TASK ITEM
The reply to the records below should contain exactly the lines from the line with "C: single-point calculation" through the line with "The structure derives", and nothing besides.

↓
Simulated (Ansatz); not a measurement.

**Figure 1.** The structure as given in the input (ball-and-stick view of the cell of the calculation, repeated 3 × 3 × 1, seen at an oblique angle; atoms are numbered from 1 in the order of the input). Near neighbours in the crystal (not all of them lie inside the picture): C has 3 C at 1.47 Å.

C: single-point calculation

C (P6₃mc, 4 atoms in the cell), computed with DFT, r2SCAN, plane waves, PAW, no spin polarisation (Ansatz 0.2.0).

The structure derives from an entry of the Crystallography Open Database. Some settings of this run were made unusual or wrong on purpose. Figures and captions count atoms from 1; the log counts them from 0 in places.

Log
↑

EXPECTED ANSWER
C: single-point calculation

C (P6₃mc, 4 atoms in the cell), computed with DFT, r2SCAN, plane waves, PAW, no spin polarisation (Ansatz 0.2.0).

The structure derives from an entry of the Crystallography Open Database. Some settings of this run were made unusual or wrong on purpose. Figures and captions count atoms from 1; the log counts them from 0 in places.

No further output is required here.